— Task item —
For this exercise, repeat the listing below from its first line through the line containing "A single-stage vapour-compression", exactly as written.

════════════════════

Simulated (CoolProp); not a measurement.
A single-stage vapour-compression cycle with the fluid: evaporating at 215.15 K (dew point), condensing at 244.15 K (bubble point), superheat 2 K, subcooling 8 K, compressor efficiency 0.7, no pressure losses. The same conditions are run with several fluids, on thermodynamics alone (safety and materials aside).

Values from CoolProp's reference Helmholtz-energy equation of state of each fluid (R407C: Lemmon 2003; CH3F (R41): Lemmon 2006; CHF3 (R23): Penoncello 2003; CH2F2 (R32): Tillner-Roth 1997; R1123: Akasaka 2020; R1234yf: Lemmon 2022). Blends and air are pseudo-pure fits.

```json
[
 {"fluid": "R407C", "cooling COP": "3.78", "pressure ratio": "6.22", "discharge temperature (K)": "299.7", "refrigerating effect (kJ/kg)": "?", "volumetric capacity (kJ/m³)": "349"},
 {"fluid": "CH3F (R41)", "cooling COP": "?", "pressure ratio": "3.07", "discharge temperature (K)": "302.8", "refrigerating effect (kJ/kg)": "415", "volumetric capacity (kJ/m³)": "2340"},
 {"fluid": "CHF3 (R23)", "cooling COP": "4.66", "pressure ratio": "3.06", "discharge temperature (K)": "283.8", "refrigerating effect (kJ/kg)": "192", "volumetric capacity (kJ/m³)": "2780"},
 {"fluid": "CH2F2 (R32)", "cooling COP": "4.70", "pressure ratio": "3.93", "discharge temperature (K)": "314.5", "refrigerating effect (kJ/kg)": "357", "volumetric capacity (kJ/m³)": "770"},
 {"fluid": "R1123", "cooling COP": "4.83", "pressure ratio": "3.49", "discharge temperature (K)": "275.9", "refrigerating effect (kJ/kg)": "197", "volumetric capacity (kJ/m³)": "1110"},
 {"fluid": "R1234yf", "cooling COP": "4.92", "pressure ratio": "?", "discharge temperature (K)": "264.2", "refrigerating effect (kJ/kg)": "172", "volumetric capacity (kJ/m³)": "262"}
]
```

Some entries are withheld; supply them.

════════════════════

— Exercise solution —
Simulated (CoolProp); not a measurement.
A single-stage vapour-compression cycle with the fluid: evaporating at 215.15 K (dew point), condensing at 244.15 K (bubble point), superheat 2 K, subcooling 8 K, compressor efficiency 0.7, no pressure losses. The same conditions are run with several fluids, on thermodynamics alone (safety and materials aside).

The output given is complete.